Segment Start: Excerpted data

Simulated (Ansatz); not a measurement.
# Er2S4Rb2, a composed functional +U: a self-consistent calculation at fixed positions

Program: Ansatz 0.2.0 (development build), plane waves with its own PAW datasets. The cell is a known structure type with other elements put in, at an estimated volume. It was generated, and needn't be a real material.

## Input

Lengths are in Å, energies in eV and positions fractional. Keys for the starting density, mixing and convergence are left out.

Segment End: Excerpted data

* **Assigned task**: For each line in the data, set it down again exactly.

* **Task solution**:
Simulated (Ansatz); not a measurement.
# Er2S4Rb2, a composed functional +U: a self-consistent calculation at fixed positions

Program: Ansatz 0.2.0 (development build), plane waves with its own PAW datasets. The cell is a known structure type with other elements put in, at an estimated volume. It was generated, and needn't be a real material.

## Input

Lengths are in Å, energies in eV and positions fractional. Keys for the starting density, mixing and convergence are left out.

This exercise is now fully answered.